Recorded information Block Start

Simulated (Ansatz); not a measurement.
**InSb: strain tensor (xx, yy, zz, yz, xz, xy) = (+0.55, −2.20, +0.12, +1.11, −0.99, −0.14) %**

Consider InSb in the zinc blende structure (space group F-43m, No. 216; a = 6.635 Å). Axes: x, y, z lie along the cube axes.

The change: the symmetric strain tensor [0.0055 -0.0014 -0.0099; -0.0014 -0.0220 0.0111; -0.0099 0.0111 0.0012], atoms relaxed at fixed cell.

Recorded information Block End

* **Work item**
All entries are to be copied exactly as they read.

* **Answer area**
Simulated (Ansatz); not a measurement.
**InSb: strain tensor (xx, yy, zz, yz, xz, xy) = (+0.55, −2.20, +0.12, +1.11, −0.99, −0.14) %**

Consider InSb in the zinc blende structure (space group F-43m, No. 216; a = 6.635 Å). Axes: x, y, z lie along the cube axes.

The change: the symmetric strain tensor [0.0055 -0.0014 -0.0099; -0.0014 -0.0220 0.0111; -0.0099 0.0111 0.0012], atoms relaxed at fixed cell.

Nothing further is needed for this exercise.